| GIVEN ENTRIES |
=== Begin Enclosure ===

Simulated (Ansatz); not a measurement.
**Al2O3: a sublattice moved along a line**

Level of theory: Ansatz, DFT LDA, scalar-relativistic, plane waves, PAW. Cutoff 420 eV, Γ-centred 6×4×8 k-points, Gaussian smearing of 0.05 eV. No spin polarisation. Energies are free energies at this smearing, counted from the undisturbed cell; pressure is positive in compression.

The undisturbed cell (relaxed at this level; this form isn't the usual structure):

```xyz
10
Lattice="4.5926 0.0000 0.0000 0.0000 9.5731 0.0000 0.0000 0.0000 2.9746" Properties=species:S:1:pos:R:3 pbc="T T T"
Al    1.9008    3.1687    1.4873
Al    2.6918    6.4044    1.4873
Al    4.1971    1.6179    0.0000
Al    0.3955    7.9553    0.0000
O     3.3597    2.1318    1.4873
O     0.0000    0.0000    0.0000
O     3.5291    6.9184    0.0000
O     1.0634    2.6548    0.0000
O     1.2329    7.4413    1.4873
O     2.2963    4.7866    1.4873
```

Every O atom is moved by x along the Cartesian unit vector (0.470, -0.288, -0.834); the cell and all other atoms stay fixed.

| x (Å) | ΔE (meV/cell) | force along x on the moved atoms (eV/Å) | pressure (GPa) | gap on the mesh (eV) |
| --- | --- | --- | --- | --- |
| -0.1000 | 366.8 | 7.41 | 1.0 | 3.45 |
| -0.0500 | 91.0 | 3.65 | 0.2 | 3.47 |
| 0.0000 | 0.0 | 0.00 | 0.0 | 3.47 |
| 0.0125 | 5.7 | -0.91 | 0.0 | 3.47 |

=== End Enclosure ===

| ASSIGNMENT |
Your answer should be exactly the lines of the data above, from the first through the line containing "along a line**".

| EXERCISE SOLUTION |
Simulated (Ansatz); not a measurement.
**Al2O3: a sublattice moved along a line**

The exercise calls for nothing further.